=== Begin Enclosure ===

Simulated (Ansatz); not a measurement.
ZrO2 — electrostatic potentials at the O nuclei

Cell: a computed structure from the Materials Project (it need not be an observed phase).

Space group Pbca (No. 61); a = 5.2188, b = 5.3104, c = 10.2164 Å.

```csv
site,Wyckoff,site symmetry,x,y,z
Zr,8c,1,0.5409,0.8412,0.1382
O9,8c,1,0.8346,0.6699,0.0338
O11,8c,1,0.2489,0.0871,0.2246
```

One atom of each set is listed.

=== End Enclosure ===

◆ **REQUIREMENT**:
Reproduce the data in full. Nothing in it may be altered.

◆ **ANSWER SPACE**:
Simulated (Ansatz); not a measurement.
ZrO2 — electrostatic potentials at the O nuclei

Cell: a computed structure from the Materials Project (it need not be an observed phase).

Space group Pbca (No. 61); a = 5.2188, b = 5.3104, c = 10.2164 Å.

```csv
site,Wyckoff,site symmetry,x,y,z
Zr,8c,1,0.5409,0.8412,0.1382
O9,8c,1,0.8346,0.6699,0.0338
O11,8c,1,0.2489,0.0871,0.2246
```

One atom of each set is listed.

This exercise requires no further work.